Could you retype every line of the data underneath without altering anything?

* Data supplied:
=-=-=

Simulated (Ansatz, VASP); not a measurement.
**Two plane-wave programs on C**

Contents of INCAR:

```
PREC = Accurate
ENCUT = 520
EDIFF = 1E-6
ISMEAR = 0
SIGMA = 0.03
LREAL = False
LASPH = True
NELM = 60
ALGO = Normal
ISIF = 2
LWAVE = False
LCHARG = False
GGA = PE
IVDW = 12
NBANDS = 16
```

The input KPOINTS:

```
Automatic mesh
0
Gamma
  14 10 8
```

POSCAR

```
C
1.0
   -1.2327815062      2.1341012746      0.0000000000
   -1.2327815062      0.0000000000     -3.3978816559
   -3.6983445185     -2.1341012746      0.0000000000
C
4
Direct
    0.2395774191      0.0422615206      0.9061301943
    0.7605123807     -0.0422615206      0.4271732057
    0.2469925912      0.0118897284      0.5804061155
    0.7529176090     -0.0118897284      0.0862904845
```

=-=-=

* Response area:
Simulated (Ansatz, VASP); not a measurement.
**Two plane-wave programs on C**

Contents of INCAR:

```
PREC = Accurate
ENCUT = 520
EDIFF = 1E-6
ISMEAR = 0
SIGMA = 0.03
LREAL = False
LASPH = True
NELM = 60
ALGO = Normal
ISIF = 2
LWAVE = False
LCHARG = False
GGA = PE
IVDW = 12
NBANDS = 16
```

The input KPOINTS:

```
Automatic mesh
0
Gamma
  14 10 8
```

POSCAR

```
C
1.0
   -1.2327815062      2.1341012746      0.0000000000
   -1.2327815062      0.0000000000     -3.3978816559
   -3.6983445185     -2.1341012746      0.0000000000
C
4
Direct
    0.2395774191      0.0422615206      0.9061301943
    0.7605123807     -0.0422615206      0.4271732057
    0.2469925912      0.0118897284      0.5804061155
    0.7529176090     -0.0118897284      0.0862904845
```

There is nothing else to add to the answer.